────────────────────
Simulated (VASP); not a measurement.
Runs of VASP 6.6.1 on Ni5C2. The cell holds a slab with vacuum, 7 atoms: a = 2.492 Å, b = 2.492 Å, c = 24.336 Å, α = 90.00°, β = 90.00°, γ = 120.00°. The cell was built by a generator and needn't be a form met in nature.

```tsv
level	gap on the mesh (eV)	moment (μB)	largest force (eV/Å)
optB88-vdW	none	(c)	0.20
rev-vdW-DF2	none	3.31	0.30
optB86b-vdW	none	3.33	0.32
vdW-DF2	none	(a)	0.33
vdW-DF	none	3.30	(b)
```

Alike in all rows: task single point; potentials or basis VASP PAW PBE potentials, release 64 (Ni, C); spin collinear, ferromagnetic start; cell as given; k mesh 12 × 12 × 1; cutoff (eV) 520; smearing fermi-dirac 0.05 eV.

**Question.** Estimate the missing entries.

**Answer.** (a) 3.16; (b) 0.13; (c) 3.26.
────────────────────

▶ Activity: Please give back the records exactly as written, beginning at the first line and including the line that holds "the missing entries." as the last.

▶ Written response:
Simulated (VASP); not a measurement.
Runs of VASP 6.6.1 on Ni5C2. The cell holds a slab with vacuum, 7 atoms: a = 2.492 Å, b = 2.492 Å, c = 24.336 Å, α = 90.00°, β = 90.00°, γ = 120.00°. The cell was built by a generator and needn't be a form met in nature.

```tsv
level	gap on the mesh (eV)	moment (μB)	largest force (eV/Å)
optB88-vdW	none	(c)	0.20
rev-vdW-DF2	none	3.31	0.30
optB86b-vdW	none	3.33	0.32
vdW-DF2	none	(a)	0.33
vdW-DF	none	3.30	(b)
```

Alike in all rows: task single point; potentials or basis VASP PAW PBE potentials, release 64 (Ni, C); spin collinear, ferromagnetic start; cell as given; k mesh 12 × 12 × 1; cutoff (eV) 520; smearing fermi-dirac 0.05 eV.

**Question.** Estimate the missing entries.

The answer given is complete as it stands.